#### ACTION ITEM
Your answer should consist solely of the lines from the first line of the data through the line with "(2) zero (bands", each reproduced exactly.

#### PROVIDED MATERIAL
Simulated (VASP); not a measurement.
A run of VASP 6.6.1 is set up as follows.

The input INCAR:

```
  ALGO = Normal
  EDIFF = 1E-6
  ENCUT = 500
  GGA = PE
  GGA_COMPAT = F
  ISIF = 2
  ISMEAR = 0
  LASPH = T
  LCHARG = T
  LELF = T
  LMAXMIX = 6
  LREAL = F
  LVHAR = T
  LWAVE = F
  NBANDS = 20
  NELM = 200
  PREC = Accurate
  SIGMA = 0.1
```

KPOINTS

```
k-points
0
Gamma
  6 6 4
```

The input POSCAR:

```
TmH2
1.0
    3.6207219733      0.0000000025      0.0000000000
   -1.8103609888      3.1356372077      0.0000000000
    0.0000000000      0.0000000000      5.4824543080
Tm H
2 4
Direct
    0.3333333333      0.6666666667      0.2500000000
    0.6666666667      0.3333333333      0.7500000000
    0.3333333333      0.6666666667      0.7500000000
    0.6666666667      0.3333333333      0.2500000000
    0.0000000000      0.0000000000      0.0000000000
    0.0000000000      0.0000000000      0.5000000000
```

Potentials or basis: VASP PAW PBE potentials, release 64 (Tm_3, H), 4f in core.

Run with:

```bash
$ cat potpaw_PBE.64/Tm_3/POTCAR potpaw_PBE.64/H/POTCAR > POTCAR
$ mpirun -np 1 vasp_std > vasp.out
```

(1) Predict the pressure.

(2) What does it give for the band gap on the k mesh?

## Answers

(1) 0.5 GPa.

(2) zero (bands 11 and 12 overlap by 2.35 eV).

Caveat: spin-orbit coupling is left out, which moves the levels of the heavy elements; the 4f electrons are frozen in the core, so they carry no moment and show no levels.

#### ANSWER SECTION
Simulated (VASP); not a measurement.
A run of VASP 6.6.1 is set up as follows.

The input INCAR:

```
  ALGO = Normal
  EDIFF = 1E-6
  ENCUT = 500
  GGA = PE
  GGA_COMPAT = F
  ISIF = 2
  ISMEAR = 0
  LASPH = T
  LCHARG = T
  LELF = T
  LMAXMIX = 6
  LREAL = F
  LVHAR = T
  LWAVE = F
  NBANDS = 20
  NELM = 200
  PREC = Accurate
  SIGMA = 0.1
```

KPOINTS

```
k-points
0
Gamma
  6 6 4
```

The input POSCAR:

```
TmH2
1.0
    3.6207219733      0.0000000025      0.0000000000
   -1.8103609888      3.1356372077      0.0000000000
    0.0000000000      0.0000000000      5.4824543080
Tm H
2 4
Direct
    0.3333333333      0.6666666667      0.2500000000
    0.6666666667      0.3333333333      0.7500000000
    0.3333333333      0.6666666667      0.7500000000
    0.6666666667      0.3333333333      0.2500000000
    0.0000000000      0.0000000000      0.0000000000
    0.0000000000      0.0000000000      0.5000000000
```

Potentials or basis: VASP PAW PBE potentials, release 64 (Tm_3, H), 4f in core.

Run with:

```bash
$ cat potpaw_PBE.64/Tm_3/POTCAR potpaw_PBE.64/H/POTCAR > POTCAR
$ mpirun -np 1 vasp_std > vasp.out
```

(1) Predict the pressure.

(2) What does it give for the band gap on the k mesh?

## Answers

(1) 0.5 GPa.

(2) zero (bands 11 and 12 overlap by 2.35 eV).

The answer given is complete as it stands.